╭─ Material supplied
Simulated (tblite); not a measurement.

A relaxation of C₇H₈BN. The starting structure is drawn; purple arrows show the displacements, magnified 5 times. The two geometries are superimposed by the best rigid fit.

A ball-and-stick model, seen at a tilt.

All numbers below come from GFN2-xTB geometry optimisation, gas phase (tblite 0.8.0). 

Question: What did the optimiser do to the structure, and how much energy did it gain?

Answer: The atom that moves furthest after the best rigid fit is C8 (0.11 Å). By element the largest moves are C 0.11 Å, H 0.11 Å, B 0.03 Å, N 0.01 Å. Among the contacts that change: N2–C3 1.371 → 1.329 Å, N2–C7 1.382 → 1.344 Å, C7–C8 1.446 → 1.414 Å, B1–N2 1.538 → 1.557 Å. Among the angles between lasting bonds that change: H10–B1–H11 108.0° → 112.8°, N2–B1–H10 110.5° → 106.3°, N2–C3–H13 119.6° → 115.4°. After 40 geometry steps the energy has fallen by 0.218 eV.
╰─

## Work order
Reprint exactly the lines above that start at the one with "A ball-and-stick model, seen at a tilt." and end at the one with "Question: What did", keeping both and adding none.

## Response area
A ball-and-stick model, seen at a tilt.

All numbers below come from GFN2-xTB geometry optimisation, gas phase (tblite 0.8.0). 

Question: What did the optimiser do to the structure, and how much energy did it gain?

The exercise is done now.